------------------------------------------------

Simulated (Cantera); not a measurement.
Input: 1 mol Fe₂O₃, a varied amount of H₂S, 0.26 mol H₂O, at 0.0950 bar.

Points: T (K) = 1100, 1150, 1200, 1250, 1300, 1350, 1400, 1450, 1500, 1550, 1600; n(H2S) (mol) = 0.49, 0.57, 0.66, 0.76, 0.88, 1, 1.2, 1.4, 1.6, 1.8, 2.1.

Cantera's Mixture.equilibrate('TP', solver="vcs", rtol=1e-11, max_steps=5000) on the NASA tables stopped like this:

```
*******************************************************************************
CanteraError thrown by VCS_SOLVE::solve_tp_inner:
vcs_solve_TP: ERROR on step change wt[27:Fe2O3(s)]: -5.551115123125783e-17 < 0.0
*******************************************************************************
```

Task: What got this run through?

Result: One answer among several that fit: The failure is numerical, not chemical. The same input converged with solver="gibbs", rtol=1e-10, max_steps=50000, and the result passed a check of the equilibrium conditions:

------------------------------------------------

§ **Assignment**
Retype the data shown above so that each line matches the original.

§ **Solution**
Simulated (Cantera); not a measurement.
Input: 1 mol Fe₂O₃, a varied amount of H₂S, 0.26 mol H₂O, at 0.0950 bar.

Points: T (K) = 1100, 1150, 1200, 1250, 1300, 1350, 1400, 1450, 1500, 1550, 1600; n(H2S) (mol) = 0.49, 0.57, 0.66, 0.76, 0.88, 1, 1.2, 1.4, 1.6, 1.8, 2.1.

Cantera's Mixture.equilibrate('TP', solver="vcs", rtol=1e-11, max_steps=5000) on the NASA tables stopped like this:

```
*******************************************************************************
CanteraError thrown by VCS_SOLVE::solve_tp_inner:
vcs_solve_TP: ERROR on step change wt[27:Fe2O3(s)]: -5.551115123125783e-17 < 0.0
*******************************************************************************
```

Task: What got this run through?

Result: One answer among several that fit: The failure is numerical, not chemical. The same input converged with solver="gibbs", rtol=1e-10, max_steps=50000, and the result passed a check of the equilibrium conditions:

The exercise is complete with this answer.